** Given records **
################

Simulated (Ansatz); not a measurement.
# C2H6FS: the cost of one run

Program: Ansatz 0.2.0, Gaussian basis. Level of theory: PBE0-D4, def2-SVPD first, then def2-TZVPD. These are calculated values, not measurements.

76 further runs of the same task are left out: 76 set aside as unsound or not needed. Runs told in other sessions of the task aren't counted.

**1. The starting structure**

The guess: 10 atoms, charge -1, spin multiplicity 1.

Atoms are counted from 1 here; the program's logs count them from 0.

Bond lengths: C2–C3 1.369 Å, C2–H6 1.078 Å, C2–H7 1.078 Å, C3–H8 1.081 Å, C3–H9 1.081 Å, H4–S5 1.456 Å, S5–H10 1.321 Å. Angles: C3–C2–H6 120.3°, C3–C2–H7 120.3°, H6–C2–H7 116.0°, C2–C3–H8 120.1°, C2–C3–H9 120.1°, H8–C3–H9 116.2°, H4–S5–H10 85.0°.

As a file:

################

** Brief **
Please write out exactly the lines from the start of the data through the line that contains "Bond lengths: C2–C3", both ends included, and nothing else.

** Expected answer **
Simulated (Ansatz); not a measurement.
# C2H6FS: the cost of one run

Program: Ansatz 0.2.0, Gaussian basis. Level of theory: PBE0-D4, def2-SVPD first, then def2-TZVPD. These are calculated values, not measurements.

76 further runs of the same task are left out: 76 set aside as unsound or not needed. Runs told in other sessions of the task aren't counted.

**1. The starting structure**

The guess: 10 atoms, charge -1, spin multiplicity 1.

Atoms are counted from 1 here; the program's logs count them from 0.

Bond lengths: C2–C3 1.369 Å, C2–H6 1.078 Å, C2–H7 1.078 Å, C3–H8 1.081 Å, C3–H9 1.081 Å, H4–S5 1.456 Å, S5–H10 1.321 Å. Angles: C3–C2–H6 120.3°, C3–C2–H7 120.3°, H6–C2–H7 116.0°, C2–C3–H8 120.1°, C2–C3–H9 120.1°, H8–C3–H9 116.2°, H4–S5–H10 85.0°.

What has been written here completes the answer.